**WORK TASK:**
Copy the lines below verbatim. Begin with the first and end with the line containing "-6.096 eV/atom |".

**SUPPLIED ENTRIES:**
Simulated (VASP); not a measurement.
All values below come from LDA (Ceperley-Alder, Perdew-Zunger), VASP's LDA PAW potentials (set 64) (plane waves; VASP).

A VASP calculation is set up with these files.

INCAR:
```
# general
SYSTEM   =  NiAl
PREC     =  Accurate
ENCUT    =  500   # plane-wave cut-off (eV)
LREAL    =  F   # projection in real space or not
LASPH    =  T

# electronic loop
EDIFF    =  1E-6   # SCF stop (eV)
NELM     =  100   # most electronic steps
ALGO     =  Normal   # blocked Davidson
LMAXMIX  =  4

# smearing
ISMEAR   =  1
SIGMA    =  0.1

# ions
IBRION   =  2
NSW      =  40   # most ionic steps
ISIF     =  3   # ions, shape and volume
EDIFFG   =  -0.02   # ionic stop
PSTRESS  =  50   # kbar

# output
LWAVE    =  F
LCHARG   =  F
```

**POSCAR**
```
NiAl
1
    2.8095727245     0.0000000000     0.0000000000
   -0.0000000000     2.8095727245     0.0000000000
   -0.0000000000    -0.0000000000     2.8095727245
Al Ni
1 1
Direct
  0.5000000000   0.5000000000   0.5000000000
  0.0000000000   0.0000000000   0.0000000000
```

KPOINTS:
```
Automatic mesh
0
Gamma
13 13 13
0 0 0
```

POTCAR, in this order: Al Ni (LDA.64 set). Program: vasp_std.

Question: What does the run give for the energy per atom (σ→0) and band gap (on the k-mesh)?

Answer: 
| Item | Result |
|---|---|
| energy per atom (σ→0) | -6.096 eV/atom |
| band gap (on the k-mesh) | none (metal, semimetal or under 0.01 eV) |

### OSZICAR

**TASK ANSWER:**
Simulated (VASP); not a measurement.
All values below come from LDA (Ceperley-Alder, Perdew-Zunger), VASP's LDA PAW potentials (set 64) (plane waves; VASP).

A VASP calculation is set up with these files.

INCAR:
```
# general
SYSTEM   =  NiAl
PREC     =  Accurate
ENCUT    =  500   # plane-wave cut-off (eV)
LREAL    =  F   # projection in real space or not
LASPH    =  T

# electronic loop
EDIFF    =  1E-6   # SCF stop (eV)
NELM     =  100   # most electronic steps
ALGO     =  Normal   # blocked Davidson
LMAXMIX  =  4

# smearing
ISMEAR   =  1
SIGMA    =  0.1

# ions
IBRION   =  2
NSW      =  40   # most ionic steps
ISIF     =  3   # ions, shape and volume
EDIFFG   =  -0.02   # ionic stop
PSTRESS  =  50   # kbar

# output
LWAVE    =  F
LCHARG   =  F
```

**POSCAR**
```
NiAl
1
    2.8095727245     0.0000000000     0.0000000000
   -0.0000000000     2.8095727245     0.0000000000
   -0.0000000000    -0.0000000000     2.8095727245
Al Ni
1 1
Direct
  0.5000000000   0.5000000000   0.5000000000
  0.0000000000   0.0000000000   0.0000000000
```

KPOINTS:
```
Automatic mesh
0
Gamma
13 13 13
0 0 0
```

POTCAR, in this order: Al Ni (LDA.64 set). Program: vasp_std.

Question: What does the run give for the energy per atom (σ→0) and band gap (on the k-mesh)?

Answer: 
| Item | Result |
|---|---|
| energy per atom (σ→0) | -6.096 eV/atom |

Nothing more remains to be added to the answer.